BEGIN EXCERPTED DATA

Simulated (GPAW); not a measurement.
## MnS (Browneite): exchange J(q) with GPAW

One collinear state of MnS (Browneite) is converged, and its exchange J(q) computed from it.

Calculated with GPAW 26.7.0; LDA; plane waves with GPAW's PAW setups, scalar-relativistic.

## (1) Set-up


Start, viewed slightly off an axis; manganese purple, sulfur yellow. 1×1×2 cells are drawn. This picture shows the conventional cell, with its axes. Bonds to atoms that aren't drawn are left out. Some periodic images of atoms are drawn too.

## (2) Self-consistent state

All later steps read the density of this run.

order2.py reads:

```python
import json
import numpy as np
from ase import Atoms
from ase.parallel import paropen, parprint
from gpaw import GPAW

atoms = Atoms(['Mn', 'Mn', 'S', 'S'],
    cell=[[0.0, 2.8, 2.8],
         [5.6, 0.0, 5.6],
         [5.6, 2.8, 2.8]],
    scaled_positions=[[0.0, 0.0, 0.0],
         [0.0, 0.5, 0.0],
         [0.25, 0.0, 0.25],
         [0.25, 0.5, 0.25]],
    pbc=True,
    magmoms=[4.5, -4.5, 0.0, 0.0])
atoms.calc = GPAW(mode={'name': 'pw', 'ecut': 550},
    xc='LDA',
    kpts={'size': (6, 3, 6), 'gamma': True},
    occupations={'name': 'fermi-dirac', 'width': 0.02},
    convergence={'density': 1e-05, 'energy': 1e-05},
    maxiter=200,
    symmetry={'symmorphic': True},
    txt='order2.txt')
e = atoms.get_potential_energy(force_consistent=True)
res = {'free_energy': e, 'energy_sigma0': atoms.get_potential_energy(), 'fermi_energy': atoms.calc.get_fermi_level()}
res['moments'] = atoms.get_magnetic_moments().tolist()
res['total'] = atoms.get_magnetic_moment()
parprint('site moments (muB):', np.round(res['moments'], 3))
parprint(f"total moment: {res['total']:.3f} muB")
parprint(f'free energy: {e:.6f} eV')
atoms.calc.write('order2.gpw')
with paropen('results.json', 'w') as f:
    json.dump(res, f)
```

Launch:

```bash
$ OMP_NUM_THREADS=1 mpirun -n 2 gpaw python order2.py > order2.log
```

END EXCERPTED DATA

_WORK INSTRUCTION_
Retype only the stretch of lines above starting at the one with "## MnS (Browneite): exchange J(q) with GPAW" and stopping at the one with "## (1) Set-up", exactly as written, with both kept.

_TASK SOLUTION_
## MnS (Browneite): exchange J(q) with GPAW

One collinear state of MnS (Browneite) is converged, and its exchange J(q) computed from it.

Calculated with GPAW 26.7.0; LDA; plane waves with GPAW's PAW setups, scalar-relativistic.

## (1) Set-up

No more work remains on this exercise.